* **LISTED ENTRIES**:
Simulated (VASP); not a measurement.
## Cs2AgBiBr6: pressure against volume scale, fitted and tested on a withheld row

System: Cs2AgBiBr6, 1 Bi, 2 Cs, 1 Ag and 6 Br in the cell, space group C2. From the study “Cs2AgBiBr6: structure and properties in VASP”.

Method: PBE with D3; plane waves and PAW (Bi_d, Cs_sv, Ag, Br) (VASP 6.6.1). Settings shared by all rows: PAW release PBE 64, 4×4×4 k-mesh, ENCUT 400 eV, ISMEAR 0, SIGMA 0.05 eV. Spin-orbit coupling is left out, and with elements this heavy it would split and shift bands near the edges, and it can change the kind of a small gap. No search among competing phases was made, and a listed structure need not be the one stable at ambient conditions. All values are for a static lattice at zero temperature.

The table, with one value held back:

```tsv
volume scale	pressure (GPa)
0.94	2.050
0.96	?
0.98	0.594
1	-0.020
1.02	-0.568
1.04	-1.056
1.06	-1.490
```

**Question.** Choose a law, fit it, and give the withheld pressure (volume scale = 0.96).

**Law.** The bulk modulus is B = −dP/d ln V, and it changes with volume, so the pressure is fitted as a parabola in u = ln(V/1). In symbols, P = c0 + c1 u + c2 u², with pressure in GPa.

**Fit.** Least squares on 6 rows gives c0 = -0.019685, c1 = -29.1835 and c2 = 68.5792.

* **ACTION ITEM**: Starting with the first line of the listing, output each line exactly until you have included the one containing "pressure in GPa.".

* **EXPECTED ANSWER**:
Simulated (VASP); not a measurement.
## Cs2AgBiBr6: pressure against volume scale, fitted and tested on a withheld row

System: Cs2AgBiBr6, 1 Bi, 2 Cs, 1 Ag and 6 Br in the cell, space group C2. From the study “Cs2AgBiBr6: structure and properties in VASP”.

Method: PBE with D3; plane waves and PAW (Bi_d, Cs_sv, Ag, Br) (VASP 6.6.1). Settings shared by all rows: PAW release PBE 64, 4×4×4 k-mesh, ENCUT 400 eV, ISMEAR 0, SIGMA 0.05 eV. Spin-orbit coupling is left out, and with elements this heavy it would split and shift bands near the edges, and it can change the kind of a small gap. No search among competing phases was made, and a listed structure need not be the one stable at ambient conditions. All values are for a static lattice at zero temperature.

The table, with one value held back:

```tsv
volume scale	pressure (GPa)
0.94	2.050
0.96	?
0.98	0.594
1	-0.020
1.02	-0.568
1.04	-1.056
1.06	-1.490
```

**Question.** Choose a law, fit it, and give the withheld pressure (volume scale = 0.96).

**Law.** The bulk modulus is B = −dP/d ln V, and it changes with volume, so the pressure is fitted as a parabola in u = ln(V/1). In symbols, P = c0 + c1 u + c2 u², with pressure in GPa.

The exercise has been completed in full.